--- START ---
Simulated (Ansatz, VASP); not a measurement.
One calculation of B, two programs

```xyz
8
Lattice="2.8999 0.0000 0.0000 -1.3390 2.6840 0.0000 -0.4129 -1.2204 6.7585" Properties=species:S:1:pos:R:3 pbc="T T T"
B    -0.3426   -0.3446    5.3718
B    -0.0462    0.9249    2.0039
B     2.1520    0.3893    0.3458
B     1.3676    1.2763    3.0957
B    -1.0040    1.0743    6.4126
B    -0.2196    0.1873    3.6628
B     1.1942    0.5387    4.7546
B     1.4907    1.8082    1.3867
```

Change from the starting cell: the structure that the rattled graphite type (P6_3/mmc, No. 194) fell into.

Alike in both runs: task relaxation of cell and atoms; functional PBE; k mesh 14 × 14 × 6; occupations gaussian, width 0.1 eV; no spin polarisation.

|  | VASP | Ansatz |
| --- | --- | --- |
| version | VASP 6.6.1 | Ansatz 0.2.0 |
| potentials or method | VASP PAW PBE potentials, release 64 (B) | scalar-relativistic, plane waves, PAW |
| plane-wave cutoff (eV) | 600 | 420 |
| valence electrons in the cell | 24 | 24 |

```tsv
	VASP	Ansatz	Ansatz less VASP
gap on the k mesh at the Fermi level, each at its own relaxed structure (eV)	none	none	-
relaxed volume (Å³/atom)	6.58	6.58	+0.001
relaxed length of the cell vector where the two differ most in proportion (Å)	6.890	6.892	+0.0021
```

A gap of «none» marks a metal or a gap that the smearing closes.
--- END ---

> [Brief]: Within the data above, the lines from the one with "One calculation of B, two programs" to the one with "Alike in both" must be repeated exactly; no other line belongs in the answer.

> [Reply]:
One calculation of B, two programs

```xyz
8
Lattice="2.8999 0.0000 0.0000 -1.3390 2.6840 0.0000 -0.4129 -1.2204 6.7585" Properties=species:S:1:pos:R:3 pbc="T T T"
B    -0.3426   -0.3446    5.3718
B    -0.0462    0.9249    2.0039
B     2.1520    0.3893    0.3458
B     1.3676    1.2763    3.0957
B    -1.0040    1.0743    6.4126
B    -0.2196    0.1873    3.6628
B     1.1942    0.5387    4.7546
B     1.4907    1.8082    1.3867
```

Change from the starting cell: the structure that the rattled graphite type (P6_3/mmc, No. 194) fell into.

Alike in both runs: task relaxation of cell and atoms; functional PBE; k mesh 14 × 14 × 6; occupations gaussian, width 0.1 eV; no spin polarisation.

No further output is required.